» Work instruction: Repeat the listing below in full, exactly as it stands.

** Opening Data under study block **

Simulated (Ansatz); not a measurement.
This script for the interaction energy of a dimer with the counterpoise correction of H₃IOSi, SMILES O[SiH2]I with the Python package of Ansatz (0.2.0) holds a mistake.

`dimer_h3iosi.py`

** Closing Data under study block **

» Expected answer:
Simulated (Ansatz); not a measurement.
This script for the interaction energy of a dimer with the counterpoise correction of H₃IOSi, SMILES O[SiH2]I with the Python package of Ansatz (0.2.0) holds a mistake.

`dimer_h3iosi.py`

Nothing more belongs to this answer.